__Brief__
Set down word for word each line from the start of the listing through the line that contains "Relaxed at zero", both included.

__Excerpted data__
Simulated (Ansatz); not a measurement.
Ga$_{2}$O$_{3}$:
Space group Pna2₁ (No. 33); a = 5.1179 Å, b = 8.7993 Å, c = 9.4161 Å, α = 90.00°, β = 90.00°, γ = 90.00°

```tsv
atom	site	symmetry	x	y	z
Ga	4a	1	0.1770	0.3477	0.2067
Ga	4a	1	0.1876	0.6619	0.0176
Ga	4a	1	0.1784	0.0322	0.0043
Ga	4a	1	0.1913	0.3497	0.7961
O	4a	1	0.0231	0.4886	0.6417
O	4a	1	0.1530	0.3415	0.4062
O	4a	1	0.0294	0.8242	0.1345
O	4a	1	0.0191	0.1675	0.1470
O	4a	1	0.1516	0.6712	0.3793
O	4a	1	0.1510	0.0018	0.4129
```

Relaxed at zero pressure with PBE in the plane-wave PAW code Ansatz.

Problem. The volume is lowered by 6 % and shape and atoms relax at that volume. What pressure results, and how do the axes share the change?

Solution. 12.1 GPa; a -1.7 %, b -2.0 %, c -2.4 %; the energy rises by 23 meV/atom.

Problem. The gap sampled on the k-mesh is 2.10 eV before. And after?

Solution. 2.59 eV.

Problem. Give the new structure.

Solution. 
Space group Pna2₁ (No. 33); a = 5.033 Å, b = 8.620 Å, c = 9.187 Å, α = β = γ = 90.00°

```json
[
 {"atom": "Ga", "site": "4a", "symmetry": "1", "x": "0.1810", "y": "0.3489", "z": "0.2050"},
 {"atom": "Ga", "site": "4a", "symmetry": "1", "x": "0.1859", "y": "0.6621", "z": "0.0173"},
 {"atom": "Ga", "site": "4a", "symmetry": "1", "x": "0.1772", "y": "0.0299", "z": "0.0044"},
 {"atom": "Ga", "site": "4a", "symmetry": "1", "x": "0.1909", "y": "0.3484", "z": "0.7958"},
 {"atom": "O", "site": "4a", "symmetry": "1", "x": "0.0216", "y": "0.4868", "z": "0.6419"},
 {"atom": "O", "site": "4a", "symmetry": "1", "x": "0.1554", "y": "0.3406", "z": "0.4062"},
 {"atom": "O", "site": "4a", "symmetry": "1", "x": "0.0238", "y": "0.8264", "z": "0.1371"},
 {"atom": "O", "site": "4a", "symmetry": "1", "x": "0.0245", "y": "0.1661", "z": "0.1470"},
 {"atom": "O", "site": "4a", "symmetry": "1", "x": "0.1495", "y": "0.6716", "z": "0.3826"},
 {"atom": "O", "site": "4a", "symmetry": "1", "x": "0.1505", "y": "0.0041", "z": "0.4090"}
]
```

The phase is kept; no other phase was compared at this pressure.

__Task solution__
Simulated (Ansatz); not a measurement.
Ga$_{2}$O$_{3}$:
Space group Pna2₁ (No. 33); a = 5.1179 Å, b = 8.7993 Å, c = 9.4161 Å, α = 90.00°, β = 90.00°, γ = 90.00°

```tsv
atom	site	symmetry	x	y	z
Ga	4a	1	0.1770	0.3477	0.2067
Ga	4a	1	0.1876	0.6619	0.0176
Ga	4a	1	0.1784	0.0322	0.0043
Ga	4a	1	0.1913	0.3497	0.7961
O	4a	1	0.0231	0.4886	0.6417
O	4a	1	0.1530	0.3415	0.4062
O	4a	1	0.0294	0.8242	0.1345
O	4a	1	0.0191	0.1675	0.1470
O	4a	1	0.1516	0.6712	0.3793
O	4a	1	0.1510	0.0018	0.4129
```

Relaxed at zero pressure with PBE in the plane-wave PAW code Ansatz.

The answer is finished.